# [Activity]
Start with the first line of the material. Repeat each line exactly through the one that contains "A: V₀ = 18.11".

*** Block opens ***
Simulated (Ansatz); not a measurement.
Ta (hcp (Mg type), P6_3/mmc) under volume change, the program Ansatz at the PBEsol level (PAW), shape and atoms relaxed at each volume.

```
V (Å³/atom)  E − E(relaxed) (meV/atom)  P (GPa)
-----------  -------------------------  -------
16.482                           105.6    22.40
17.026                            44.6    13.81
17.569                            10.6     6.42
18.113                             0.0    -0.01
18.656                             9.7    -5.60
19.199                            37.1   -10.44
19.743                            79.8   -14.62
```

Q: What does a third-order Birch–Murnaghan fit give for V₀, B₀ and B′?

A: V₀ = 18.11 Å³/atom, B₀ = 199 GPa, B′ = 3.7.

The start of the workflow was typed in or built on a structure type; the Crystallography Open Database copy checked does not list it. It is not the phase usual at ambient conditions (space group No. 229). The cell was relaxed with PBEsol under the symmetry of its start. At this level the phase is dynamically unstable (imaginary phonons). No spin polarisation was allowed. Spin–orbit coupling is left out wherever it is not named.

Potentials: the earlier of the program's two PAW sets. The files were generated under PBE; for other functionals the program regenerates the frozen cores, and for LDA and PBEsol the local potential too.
*** Block closes ***

# [Exercise output]
Simulated (Ansatz); not a measurement.
Ta (hcp (Mg type), P6_3/mmc) under volume change, the program Ansatz at the PBEsol level (PAW), shape and atoms relaxed at each volume.

```
V (Å³/atom)  E − E(relaxed) (meV/atom)  P (GPa)
-----------  -------------------------  -------
16.482                           105.6    22.40
17.026                            44.6    13.81
17.569                            10.6     6.42
18.113                             0.0    -0.01
18.656                             9.7    -5.60
19.199                            37.1   -10.44
19.743                            79.8   -14.62
```

Q: What does a third-order Birch–Murnaghan fit give for V₀, B₀ and B′?

A: V₀ = 18.11 Å³/atom, B₀ = 199 GPa, B′ = 3.7.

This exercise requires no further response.